_ACTIVITY_
The lines to repeat are those below from the one containing "The cell is" down to the one containing "### 2. The state", both included; reproduce them exactly and nothing else.

_DATA_
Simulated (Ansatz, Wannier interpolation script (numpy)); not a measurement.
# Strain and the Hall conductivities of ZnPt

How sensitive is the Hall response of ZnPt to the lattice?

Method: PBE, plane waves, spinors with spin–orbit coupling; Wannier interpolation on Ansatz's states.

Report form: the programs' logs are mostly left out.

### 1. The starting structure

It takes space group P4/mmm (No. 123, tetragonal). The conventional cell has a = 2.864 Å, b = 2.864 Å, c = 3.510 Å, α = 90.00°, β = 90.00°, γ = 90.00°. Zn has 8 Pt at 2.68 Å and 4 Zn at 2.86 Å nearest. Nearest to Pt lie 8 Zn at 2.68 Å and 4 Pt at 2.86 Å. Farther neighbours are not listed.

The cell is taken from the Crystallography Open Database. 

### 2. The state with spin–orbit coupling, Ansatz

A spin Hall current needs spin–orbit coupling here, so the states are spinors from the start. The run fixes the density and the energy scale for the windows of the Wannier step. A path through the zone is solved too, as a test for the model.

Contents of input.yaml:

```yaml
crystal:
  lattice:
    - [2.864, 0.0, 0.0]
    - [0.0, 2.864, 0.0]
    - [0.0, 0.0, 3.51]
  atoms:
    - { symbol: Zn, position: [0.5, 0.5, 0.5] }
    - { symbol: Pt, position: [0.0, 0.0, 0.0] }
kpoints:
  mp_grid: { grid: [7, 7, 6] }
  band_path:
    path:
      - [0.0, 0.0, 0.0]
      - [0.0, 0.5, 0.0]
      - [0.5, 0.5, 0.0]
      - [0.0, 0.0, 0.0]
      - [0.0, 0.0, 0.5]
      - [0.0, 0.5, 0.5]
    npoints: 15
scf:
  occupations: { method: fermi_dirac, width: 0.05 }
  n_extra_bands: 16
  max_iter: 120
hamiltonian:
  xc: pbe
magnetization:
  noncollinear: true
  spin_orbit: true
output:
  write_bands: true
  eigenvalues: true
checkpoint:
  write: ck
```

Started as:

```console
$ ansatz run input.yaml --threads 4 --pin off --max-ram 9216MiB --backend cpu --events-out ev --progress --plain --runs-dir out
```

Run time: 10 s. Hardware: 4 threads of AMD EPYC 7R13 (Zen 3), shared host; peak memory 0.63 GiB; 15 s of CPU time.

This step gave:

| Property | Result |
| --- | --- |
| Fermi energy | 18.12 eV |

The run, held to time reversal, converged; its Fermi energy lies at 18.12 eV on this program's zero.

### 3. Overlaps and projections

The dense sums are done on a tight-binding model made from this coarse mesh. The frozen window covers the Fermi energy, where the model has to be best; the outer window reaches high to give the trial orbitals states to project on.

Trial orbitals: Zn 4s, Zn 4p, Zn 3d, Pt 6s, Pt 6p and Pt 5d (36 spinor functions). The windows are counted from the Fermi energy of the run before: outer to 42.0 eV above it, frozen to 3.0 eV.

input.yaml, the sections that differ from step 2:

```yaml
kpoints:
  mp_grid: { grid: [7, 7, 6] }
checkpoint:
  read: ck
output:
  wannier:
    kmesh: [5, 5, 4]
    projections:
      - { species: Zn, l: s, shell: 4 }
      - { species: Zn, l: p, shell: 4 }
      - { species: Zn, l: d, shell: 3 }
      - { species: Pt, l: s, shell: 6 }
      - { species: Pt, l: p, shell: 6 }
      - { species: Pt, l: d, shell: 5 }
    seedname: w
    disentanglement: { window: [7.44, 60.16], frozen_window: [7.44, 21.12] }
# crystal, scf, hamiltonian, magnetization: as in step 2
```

_WRITTEN REPLY_
The cell is taken from the Crystallography Open Database. 

### 2. The state with spin–orbit coupling, Ansatz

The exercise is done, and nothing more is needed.